> **GIVEN INFORMATION**
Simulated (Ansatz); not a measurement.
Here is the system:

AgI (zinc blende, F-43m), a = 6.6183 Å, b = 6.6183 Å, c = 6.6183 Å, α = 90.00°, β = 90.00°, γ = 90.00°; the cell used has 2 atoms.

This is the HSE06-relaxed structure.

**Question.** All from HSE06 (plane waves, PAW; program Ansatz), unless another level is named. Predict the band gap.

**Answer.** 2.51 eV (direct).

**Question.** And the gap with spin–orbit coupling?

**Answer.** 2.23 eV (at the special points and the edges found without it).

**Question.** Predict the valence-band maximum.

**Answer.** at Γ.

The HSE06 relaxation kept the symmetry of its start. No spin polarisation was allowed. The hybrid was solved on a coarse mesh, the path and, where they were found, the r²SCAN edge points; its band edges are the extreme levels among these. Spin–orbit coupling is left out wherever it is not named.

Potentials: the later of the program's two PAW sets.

> **EXERCISE**
Using the data above, extract exactly the lines from the one that holds "2.51 eV (direct)." to the one that holds "The HSE06 relaxation", both ends included, and no others.

> **ANSWER SPACE**
**Answer.** 2.51 eV (direct).

**Question.** And the gap with spin–orbit coupling?

**Answer.** 2.23 eV (at the special points and the edges found without it).

**Question.** Predict the valence-band maximum.

**Answer.** at Γ.

The HSE06 relaxation kept the symmetry of its start. No spin polarisation was allowed. The hybrid was solved on a coarse mesh, the path and, where they were found, the r²SCAN edge points; its band edges are the extreme levels among these. Spin–orbit coupling is left out wherever it is not named.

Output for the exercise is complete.